* * * * *

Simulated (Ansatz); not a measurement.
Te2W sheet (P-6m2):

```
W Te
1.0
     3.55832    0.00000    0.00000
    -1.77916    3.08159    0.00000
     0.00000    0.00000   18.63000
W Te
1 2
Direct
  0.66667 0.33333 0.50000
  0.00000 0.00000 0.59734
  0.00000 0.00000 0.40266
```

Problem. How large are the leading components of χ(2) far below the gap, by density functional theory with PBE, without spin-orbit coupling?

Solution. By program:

* * * * *

- [Action item]: The required answer is the complete data, repeated exactly.

- [Answer box]:
Simulated (Ansatz); not a measurement.
Te2W sheet (P-6m2):

```
W Te
1.0
     3.55832    0.00000    0.00000
    -1.77916    3.08159    0.00000
     0.00000    0.00000   18.63000
W Te
1 2
Direct
  0.66667 0.33333 0.50000
  0.00000 0.00000 0.59734
  0.00000 0.00000 0.40266
```

Problem. How large are the leading components of χ(2) far below the gap, by density functional theory with PBE, without spin-orbit coupling?

Solution. By program:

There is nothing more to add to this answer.